• Assigned task: Retype the whole listing exactly.

• Material shown:
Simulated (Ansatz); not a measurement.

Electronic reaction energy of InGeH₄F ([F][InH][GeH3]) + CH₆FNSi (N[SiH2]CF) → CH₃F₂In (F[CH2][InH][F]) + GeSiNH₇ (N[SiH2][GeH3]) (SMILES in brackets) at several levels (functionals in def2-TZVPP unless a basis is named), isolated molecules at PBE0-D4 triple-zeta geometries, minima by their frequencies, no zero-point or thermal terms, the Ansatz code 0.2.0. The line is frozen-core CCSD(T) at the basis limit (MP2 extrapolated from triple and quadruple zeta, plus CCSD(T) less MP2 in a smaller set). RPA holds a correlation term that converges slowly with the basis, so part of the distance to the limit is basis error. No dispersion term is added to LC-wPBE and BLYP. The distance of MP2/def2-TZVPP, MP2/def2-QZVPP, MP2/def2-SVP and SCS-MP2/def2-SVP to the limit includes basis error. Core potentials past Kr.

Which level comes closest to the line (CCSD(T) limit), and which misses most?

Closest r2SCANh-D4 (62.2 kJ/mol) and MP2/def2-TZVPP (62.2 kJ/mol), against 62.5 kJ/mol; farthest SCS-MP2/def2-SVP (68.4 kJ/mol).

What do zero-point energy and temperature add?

• Problem solution:
Simulated (Ansatz); not a measurement.

Electronic reaction energy of InGeH₄F ([F][InH][GeH3]) + CH₆FNSi (N[SiH2]CF) → CH₃F₂In (F[CH2][InH][F]) + GeSiNH₇ (N[SiH2][GeH3]) (SMILES in brackets) at several levels (functionals in def2-TZVPP unless a basis is named), isolated molecules at PBE0-D4 triple-zeta geometries, minima by their frequencies, no zero-point or thermal terms, the Ansatz code 0.2.0. The line is frozen-core CCSD(T) at the basis limit (MP2 extrapolated from triple and quadruple zeta, plus CCSD(T) less MP2 in a smaller set). RPA holds a correlation term that converges slowly with the basis, so part of the distance to the limit is basis error. No dispersion term is added to LC-wPBE and BLYP. The distance of MP2/def2-TZVPP, MP2/def2-QZVPP, MP2/def2-SVP and SCS-MP2/def2-SVP to the limit includes basis error. Core potentials past Kr.

Which level comes closest to the line (CCSD(T) limit), and which misses most?

Closest r2SCANh-D4 (62.2 kJ/mol) and MP2/def2-TZVPP (62.2 kJ/mol), against 62.5 kJ/mol; farthest SCS-MP2/def2-SVP (68.4 kJ/mol).

What do zero-point energy and temperature add?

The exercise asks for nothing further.